■ Information shown ■
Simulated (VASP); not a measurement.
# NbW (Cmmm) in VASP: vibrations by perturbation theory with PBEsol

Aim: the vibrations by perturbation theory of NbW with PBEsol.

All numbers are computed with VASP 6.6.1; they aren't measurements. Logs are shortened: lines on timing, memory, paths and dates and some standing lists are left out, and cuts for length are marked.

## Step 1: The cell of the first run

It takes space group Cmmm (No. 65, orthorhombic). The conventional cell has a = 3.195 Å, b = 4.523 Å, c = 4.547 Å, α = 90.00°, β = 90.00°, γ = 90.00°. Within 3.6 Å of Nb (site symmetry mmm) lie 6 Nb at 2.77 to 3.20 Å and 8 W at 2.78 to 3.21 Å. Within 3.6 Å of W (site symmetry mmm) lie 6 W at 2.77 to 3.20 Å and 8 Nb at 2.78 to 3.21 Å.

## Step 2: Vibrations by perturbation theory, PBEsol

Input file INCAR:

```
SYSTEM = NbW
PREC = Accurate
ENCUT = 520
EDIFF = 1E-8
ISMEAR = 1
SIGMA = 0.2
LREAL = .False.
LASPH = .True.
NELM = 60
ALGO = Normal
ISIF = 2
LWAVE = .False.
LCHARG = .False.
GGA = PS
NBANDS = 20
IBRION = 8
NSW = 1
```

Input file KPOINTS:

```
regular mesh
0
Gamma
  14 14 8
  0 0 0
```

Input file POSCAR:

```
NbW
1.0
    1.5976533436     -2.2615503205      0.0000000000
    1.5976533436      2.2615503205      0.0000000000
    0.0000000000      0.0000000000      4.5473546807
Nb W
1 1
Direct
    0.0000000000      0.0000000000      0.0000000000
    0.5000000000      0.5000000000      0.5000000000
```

■ Action item ■
Above are the records; retype them all without a single difference.

■ Your response ■
Simulated (VASP); not a measurement.
# NbW (Cmmm) in VASP: vibrations by perturbation theory with PBEsol

Aim: the vibrations by perturbation theory of NbW with PBEsol.

All numbers are computed with VASP 6.6.1; they aren't measurements. Logs are shortened: lines on timing, memory, paths and dates and some standing lists are left out, and cuts for length are marked.

## Step 1: The cell of the first run

It takes space group Cmmm (No. 65, orthorhombic). The conventional cell has a = 3.195 Å, b = 4.523 Å, c = 4.547 Å, α = 90.00°, β = 90.00°, γ = 90.00°. Within 3.6 Å of Nb (site symmetry mmm) lie 6 Nb at 2.77 to 3.20 Å and 8 W at 2.78 to 3.21 Å. Within 3.6 Å of W (site symmetry mmm) lie 6 W at 2.77 to 3.20 Å and 8 Nb at 2.78 to 3.21 Å.

## Step 2: Vibrations by perturbation theory, PBEsol

Input file INCAR:

```
SYSTEM = NbW
PREC = Accurate
ENCUT = 520
EDIFF = 1E-8
ISMEAR = 1
SIGMA = 0.2
LREAL = .False.
LASPH = .True.
NELM = 60
ALGO = Normal
ISIF = 2
LWAVE = .False.
LCHARG = .False.
GGA = PS
NBANDS = 20
IBRION = 8
NSW = 1
```

Input file KPOINTS:

```
regular mesh
0
Gamma
  14 14 8
  0 0 0
```

Input file POSCAR:

```
NbW
1.0
    1.5976533436     -2.2615503205      0.0000000000
    1.5976533436      2.2615503205      0.0000000000
    0.0000000000      0.0000000000      4.5473546807
Nb W
1 1
Direct
    0.0000000000      0.0000000000      0.0000000000
    0.5000000000      0.5000000000      0.5000000000
```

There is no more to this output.